• _Assignment_
Please reproduce the entries that follow, keeping each word intact.

• _Extracted material_
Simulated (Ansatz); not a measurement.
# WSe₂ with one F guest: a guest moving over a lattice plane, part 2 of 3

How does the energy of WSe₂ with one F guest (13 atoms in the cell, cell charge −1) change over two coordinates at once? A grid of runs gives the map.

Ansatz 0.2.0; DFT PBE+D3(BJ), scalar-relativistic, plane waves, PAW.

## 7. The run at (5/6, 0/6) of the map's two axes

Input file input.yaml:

• _Response_
Simulated (Ansatz); not a measurement.
# WSe₂ with one F guest: a guest moving over a lattice plane, part 2 of 3

How does the energy of WSe₂ with one F guest (13 atoms in the cell, cell charge −1) change over two coordinates at once? A grid of runs gives the map.

Ansatz 0.2.0; DFT PBE+D3(BJ), scalar-relativistic, plane waves, PAW.

## 7. The run at (5/6, 0/6) of the map's two axes

Input file input.yaml:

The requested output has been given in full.